◆ EXTRACTED INFORMATION ◆
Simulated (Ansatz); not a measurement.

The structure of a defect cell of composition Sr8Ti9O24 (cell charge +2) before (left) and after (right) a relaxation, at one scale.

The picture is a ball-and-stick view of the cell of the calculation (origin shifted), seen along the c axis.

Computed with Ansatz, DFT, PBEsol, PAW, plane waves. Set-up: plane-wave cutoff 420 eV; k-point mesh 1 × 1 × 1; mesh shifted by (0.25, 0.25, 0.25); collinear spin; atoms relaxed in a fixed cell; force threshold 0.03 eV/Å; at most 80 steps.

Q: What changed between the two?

◆ REQUIREMENT ◆
Restate the data in full so that no line differs from the original.

◆ ANSWER AREA ◆
Simulated (Ansatz); not a measurement.

The structure of a defect cell of composition Sr8Ti9O24 (cell charge +2) before (left) and after (right) a relaxation, at one scale.

The picture is a ball-and-stick view of the cell of the calculation (origin shifted), seen along the c axis.

Computed with Ansatz, DFT, PBEsol, PAW, plane waves. Set-up: plane-wave cutoff 420 eV; k-point mesh 1 × 1 × 1; mesh shifted by (0.25, 0.25, 0.25); collinear spin; atoms relaxed in a fixed cell; force threshold 0.03 eV/Å; at most 80 steps.

Q: What changed between the two?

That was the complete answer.